Source data:
---+---
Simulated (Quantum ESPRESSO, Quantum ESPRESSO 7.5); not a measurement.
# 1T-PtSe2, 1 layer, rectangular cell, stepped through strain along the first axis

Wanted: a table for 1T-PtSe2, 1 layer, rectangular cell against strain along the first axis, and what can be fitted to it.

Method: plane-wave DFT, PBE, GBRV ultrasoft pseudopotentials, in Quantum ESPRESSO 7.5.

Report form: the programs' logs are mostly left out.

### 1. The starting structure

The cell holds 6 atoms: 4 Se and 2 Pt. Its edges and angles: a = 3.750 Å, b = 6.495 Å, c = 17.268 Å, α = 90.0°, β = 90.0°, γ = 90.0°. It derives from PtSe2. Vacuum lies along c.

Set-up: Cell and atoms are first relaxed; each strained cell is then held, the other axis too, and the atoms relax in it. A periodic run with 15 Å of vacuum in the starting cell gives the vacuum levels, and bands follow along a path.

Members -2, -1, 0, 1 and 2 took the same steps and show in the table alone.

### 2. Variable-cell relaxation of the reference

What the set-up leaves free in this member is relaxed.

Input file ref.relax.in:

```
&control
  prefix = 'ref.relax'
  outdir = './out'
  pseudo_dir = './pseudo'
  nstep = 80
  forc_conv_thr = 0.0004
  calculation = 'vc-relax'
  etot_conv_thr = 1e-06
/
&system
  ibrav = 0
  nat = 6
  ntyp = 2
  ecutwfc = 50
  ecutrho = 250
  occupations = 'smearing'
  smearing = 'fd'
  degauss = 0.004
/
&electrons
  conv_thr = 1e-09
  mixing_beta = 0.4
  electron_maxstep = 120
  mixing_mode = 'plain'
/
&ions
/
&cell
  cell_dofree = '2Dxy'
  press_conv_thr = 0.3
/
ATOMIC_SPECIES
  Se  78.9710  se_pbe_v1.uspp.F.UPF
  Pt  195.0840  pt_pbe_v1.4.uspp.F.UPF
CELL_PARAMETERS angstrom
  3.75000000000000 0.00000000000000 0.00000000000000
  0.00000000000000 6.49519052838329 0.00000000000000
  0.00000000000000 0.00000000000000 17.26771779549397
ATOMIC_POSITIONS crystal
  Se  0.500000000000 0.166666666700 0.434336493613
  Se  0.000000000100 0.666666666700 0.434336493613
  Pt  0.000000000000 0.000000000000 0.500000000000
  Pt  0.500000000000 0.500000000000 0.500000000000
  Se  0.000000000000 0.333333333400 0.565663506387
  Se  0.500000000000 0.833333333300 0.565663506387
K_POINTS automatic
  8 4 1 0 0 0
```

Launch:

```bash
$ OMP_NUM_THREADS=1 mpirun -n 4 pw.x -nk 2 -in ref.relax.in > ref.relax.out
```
---+---

Brief: If a line comes after the one containing "The cell holds", leave it out; set down every line of the data before it, and that line itself, exactly.

Solution:
Simulated (Quantum ESPRESSO, Quantum ESPRESSO 7.5); not a measurement.
# 1T-PtSe2, 1 layer, rectangular cell, stepped through strain along the first axis

Wanted: a table for 1T-PtSe2, 1 layer, rectangular cell against strain along the first axis, and what can be fitted to it.

Method: plane-wave DFT, PBE, GBRV ultrasoft pseudopotentials, in Quantum ESPRESSO 7.5.

Report form: the programs' logs are mostly left out.

### 1. The starting structure

The cell holds 6 atoms: 4 Se and 2 Pt. Its edges and angles: a = 3.750 Å, b = 6.495 Å, c = 17.268 Å, α = 90.0°, β = 90.0°, γ = 90.0°. It derives from PtSe2. Vacuum lies along c.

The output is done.